--*--

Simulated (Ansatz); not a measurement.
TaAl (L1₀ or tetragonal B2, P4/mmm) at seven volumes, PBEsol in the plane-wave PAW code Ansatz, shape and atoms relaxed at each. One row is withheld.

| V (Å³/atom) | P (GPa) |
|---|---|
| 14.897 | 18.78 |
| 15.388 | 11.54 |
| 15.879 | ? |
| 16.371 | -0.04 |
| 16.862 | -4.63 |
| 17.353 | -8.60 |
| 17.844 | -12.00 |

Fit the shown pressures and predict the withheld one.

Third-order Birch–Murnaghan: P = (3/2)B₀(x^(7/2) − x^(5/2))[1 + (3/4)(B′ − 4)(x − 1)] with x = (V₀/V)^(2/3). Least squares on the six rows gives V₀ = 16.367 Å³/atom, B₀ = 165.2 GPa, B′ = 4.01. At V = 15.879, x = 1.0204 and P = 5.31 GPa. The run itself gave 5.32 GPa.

--*--

- Work instruction: Transcribe each entry verbatim, leaving none out.

- Exercise output:
Simulated (Ansatz); not a measurement.
TaAl (L1₀ or tetragonal B2, P4/mmm) at seven volumes, PBEsol in the plane-wave PAW code Ansatz, shape and atoms relaxed at each. One row is withheld.

| V (Å³/atom) | P (GPa) |
|---|---|
| 14.897 | 18.78 |
| 15.388 | 11.54 |
| 15.879 | ? |
| 16.371 | -0.04 |
| 16.862 | -4.63 |
| 17.353 | -8.60 |
| 17.844 | -12.00 |

Fit the shown pressures and predict the withheld one.

Third-order Birch–Murnaghan: P = (3/2)B₀(x^(7/2) − x^(5/2))[1 + (3/4)(B′ − 4)(x − 1)] with x = (V₀/V)^(2/3). Least squares on the six rows gives V₀ = 16.367 Å³/atom, B₀ = 165.2 GPa, B′ = 4.01. At V = 15.879, x = 1.0204 and P = 5.31 GPa. The run itself gave 5.32 GPa.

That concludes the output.